── Material supplied ──

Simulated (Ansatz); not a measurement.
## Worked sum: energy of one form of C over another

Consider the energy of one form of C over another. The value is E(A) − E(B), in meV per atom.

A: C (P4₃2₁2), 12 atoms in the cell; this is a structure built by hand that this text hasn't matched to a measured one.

───

## Activity
Word for word, restate each of the records above.

## Exercise result
Simulated (Ansatz); not a measurement.
## Worked sum: energy of one form of C over another

Consider the energy of one form of C over another. The value is E(A) − E(B), in meV per atom.

A: C (P4₃2₁2), 12 atoms in the cell; this is a structure built by hand that this text hasn't matched to a measured one.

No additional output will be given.